Output the listing below verbatim, from its first line to its last.

────────────────────

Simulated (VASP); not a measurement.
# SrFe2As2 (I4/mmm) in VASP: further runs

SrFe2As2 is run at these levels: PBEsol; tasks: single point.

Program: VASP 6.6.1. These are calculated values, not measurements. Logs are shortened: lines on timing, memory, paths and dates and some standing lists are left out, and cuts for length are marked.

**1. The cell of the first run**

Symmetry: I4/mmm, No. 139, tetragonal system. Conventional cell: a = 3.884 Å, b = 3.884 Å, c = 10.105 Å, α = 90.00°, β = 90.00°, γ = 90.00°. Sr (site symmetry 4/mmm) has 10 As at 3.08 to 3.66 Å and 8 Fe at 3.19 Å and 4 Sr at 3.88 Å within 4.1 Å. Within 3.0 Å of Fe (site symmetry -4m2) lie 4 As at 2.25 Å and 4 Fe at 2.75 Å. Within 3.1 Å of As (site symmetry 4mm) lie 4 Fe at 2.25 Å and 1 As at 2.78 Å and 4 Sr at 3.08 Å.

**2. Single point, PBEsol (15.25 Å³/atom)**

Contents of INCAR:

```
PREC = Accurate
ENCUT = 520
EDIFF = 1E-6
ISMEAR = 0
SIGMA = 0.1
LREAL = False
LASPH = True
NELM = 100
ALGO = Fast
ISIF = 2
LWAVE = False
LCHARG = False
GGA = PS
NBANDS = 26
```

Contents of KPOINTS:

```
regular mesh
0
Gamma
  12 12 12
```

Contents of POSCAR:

────────────────────

**TASK RESULT:**
Simulated (VASP); not a measurement.
# SrFe2As2 (I4/mmm) in VASP: further runs

SrFe2As2 is run at these levels: PBEsol; tasks: single point.

Program: VASP 6.6.1. These are calculated values, not measurements. Logs are shortened: lines on timing, memory, paths and dates and some standing lists are left out, and cuts for length are marked.

**1. The cell of the first run**

Symmetry: I4/mmm, No. 139, tetragonal system. Conventional cell: a = 3.884 Å, b = 3.884 Å, c = 10.105 Å, α = 90.00°, β = 90.00°, γ = 90.00°. Sr (site symmetry 4/mmm) has 10 As at 3.08 to 3.66 Å and 8 Fe at 3.19 Å and 4 Sr at 3.88 Å within 4.1 Å. Within 3.0 Å of Fe (site symmetry -4m2) lie 4 As at 2.25 Å and 4 Fe at 2.75 Å. Within 3.1 Å of As (site symmetry 4mm) lie 4 Fe at 2.25 Å and 1 As at 2.78 Å and 4 Sr at 3.08 Å.

**2. Single point, PBEsol (15.25 Å³/atom)**

Contents of INCAR:

```
PREC = Accurate
ENCUT = 520
EDIFF = 1E-6
ISMEAR = 0
SIGMA = 0.1
LREAL = False
LASPH = True
NELM = 100
ALGO = Fast
ISIF = 2
LWAVE = False
LCHARG = False
GGA = PS
NBANDS = 26
```

Contents of KPOINTS:

```
regular mesh
0
Gamma
  12 12 12
```

Contents of POSCAR:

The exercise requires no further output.